- Entries provided:
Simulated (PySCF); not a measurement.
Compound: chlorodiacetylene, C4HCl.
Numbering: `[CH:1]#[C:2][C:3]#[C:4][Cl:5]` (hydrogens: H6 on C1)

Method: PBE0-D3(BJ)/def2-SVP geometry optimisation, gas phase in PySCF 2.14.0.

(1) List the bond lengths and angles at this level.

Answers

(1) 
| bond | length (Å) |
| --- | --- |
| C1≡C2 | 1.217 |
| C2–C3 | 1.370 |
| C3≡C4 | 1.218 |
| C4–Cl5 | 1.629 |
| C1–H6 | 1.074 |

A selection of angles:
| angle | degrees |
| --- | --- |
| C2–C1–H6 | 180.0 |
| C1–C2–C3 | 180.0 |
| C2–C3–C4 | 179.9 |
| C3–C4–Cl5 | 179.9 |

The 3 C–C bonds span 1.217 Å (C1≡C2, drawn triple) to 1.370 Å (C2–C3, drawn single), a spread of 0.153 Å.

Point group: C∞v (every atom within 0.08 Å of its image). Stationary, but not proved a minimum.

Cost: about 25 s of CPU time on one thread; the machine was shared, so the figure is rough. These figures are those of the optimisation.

- Action item:
Repeat, character for character, the lines of the material above from the line with "C3–C4–Cl5 | 179.9 |" through the line with "Point group: C∞v".

- Task answer:
| C3–C4–Cl5 | 179.9 |

The 3 C–C bonds span 1.217 Å (C1≡C2, drawn triple) to 1.370 Å (C2–C3, drawn single), a spread of 0.153 Å.

Point group: C∞v (every atom within 0.08 Å of its image). Stationary, but not proved a minimum.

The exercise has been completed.